Work request.
In the entries that follow, copy exactly each line from the first through the line with "as listed) |".

____________________
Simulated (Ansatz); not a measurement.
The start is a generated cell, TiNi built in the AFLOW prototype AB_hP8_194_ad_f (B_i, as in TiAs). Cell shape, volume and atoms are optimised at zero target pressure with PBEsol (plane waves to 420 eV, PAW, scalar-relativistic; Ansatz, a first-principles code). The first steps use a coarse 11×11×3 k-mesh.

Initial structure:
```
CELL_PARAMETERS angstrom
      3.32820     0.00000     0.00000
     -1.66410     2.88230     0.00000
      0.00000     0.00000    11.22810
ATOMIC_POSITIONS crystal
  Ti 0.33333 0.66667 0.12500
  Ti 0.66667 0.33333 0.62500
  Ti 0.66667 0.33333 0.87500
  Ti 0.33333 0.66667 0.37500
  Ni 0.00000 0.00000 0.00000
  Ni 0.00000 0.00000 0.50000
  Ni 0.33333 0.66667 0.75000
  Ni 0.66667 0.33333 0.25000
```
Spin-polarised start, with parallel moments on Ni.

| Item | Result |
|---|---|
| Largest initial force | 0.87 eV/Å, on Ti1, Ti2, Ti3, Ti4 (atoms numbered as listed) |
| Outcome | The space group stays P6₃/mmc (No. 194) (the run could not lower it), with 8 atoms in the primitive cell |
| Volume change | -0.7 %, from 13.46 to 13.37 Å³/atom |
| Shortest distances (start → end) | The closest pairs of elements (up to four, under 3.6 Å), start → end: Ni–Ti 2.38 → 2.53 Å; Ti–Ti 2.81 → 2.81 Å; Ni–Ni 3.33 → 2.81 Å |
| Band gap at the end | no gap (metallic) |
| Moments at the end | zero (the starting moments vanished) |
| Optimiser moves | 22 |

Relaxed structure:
____________________

Task answer.
Simulated (Ansatz); not a measurement.
The start is a generated cell, TiNi built in the AFLOW prototype AB_hP8_194_ad_f (B_i, as in TiAs). Cell shape, volume and atoms are optimised at zero target pressure with PBEsol (plane waves to 420 eV, PAW, scalar-relativistic; Ansatz, a first-principles code). The first steps use a coarse 11×11×3 k-mesh.

Initial structure:
```
CELL_PARAMETERS angstrom
      3.32820     0.00000     0.00000
     -1.66410     2.88230     0.00000
      0.00000     0.00000    11.22810
ATOMIC_POSITIONS crystal
  Ti 0.33333 0.66667 0.12500
  Ti 0.66667 0.33333 0.62500
  Ti 0.66667 0.33333 0.87500
  Ti 0.33333 0.66667 0.37500
  Ni 0.00000 0.00000 0.00000
  Ni 0.00000 0.00000 0.50000
  Ni 0.33333 0.66667 0.75000
  Ni 0.66667 0.33333 0.25000
```
Spin-polarised start, with parallel moments on Ni.

| Item | Result |
|---|---|
| Largest initial force | 0.87 eV/Å, on Ti1, Ti2, Ti3, Ti4 (atoms numbered as listed) |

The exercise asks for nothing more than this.